**EXERCISE:** Give the listing below again in full, exactly as written.

**RECORDED INFORMATION:**
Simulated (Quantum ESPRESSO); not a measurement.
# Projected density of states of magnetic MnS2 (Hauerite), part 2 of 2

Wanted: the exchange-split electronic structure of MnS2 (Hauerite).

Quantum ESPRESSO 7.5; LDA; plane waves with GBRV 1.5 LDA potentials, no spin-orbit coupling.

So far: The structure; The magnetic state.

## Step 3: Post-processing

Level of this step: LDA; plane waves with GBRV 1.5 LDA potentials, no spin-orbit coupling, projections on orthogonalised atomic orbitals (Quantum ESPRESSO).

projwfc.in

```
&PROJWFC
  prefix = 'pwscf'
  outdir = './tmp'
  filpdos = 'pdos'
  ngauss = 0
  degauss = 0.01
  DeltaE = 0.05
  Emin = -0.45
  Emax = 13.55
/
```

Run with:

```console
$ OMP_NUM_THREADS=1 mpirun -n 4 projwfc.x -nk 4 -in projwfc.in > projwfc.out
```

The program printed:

**SOLUTION:**
Simulated (Quantum ESPRESSO); not a measurement.
# Projected density of states of magnetic MnS2 (Hauerite), part 2 of 2

Wanted: the exchange-split electronic structure of MnS2 (Hauerite).

Quantum ESPRESSO 7.5; LDA; plane waves with GBRV 1.5 LDA potentials, no spin-orbit coupling.

So far: The structure; The magnetic state.

## Step 3: Post-processing

Level of this step: LDA; plane waves with GBRV 1.5 LDA potentials, no spin-orbit coupling, projections on orthogonalised atomic orbitals (Quantum ESPRESSO).

projwfc.in

```
&PROJWFC
  prefix = 'pwscf'
  outdir = './tmp'
  filpdos = 'pdos'
  ngauss = 0
  degauss = 0.01
  DeltaE = 0.05
  Emin = -0.45
  Emax = 13.55
/
```

Run with:

```console
$ OMP_NUM_THREADS=1 mpirun -n 4 projwfc.x -nk 4 -in projwfc.in > projwfc.out
```

The program printed:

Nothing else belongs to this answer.